◆ **LISTED ENTRIES**:

▼▼▼

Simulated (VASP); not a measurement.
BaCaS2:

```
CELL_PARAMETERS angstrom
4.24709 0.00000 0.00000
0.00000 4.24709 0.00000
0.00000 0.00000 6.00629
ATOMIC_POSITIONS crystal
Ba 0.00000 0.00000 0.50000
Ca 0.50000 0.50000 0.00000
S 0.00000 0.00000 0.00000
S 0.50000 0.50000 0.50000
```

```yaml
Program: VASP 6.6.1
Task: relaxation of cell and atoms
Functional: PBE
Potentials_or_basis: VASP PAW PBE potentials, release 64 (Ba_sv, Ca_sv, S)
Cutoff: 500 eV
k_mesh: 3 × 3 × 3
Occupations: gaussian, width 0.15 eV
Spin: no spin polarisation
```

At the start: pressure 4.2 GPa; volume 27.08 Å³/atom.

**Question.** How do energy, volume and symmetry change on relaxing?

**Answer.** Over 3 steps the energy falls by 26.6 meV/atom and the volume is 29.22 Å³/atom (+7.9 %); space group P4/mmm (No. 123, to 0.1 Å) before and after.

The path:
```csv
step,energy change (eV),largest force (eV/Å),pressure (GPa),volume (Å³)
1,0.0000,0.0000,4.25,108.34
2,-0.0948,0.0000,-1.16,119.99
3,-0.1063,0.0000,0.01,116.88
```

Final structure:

▲▲▲

◆ **TASK ITEM**: Copy out the data above word for word, starting at its first line and ending with the line that contains "At the start: pressure".

◆ **WRITTEN REPLY**:
Simulated (VASP); not a measurement.
BaCaS2:

```
CELL_PARAMETERS angstrom
4.24709 0.00000 0.00000
0.00000 4.24709 0.00000
0.00000 0.00000 6.00629
ATOMIC_POSITIONS crystal
Ba 0.00000 0.00000 0.50000
Ca 0.50000 0.50000 0.00000
S 0.00000 0.00000 0.00000
S 0.50000 0.50000 0.50000
```

```yaml
Program: VASP 6.6.1
Task: relaxation of cell and atoms
Functional: PBE
Potentials_or_basis: VASP PAW PBE potentials, release 64 (Ba_sv, Ca_sv, S)
Cutoff: 500 eV
k_mesh: 3 × 3 × 3
Occupations: gaussian, width 0.15 eV
Spin: no spin polarisation
```

At the start: pressure 4.2 GPa; volume 27.08 Å³/atom.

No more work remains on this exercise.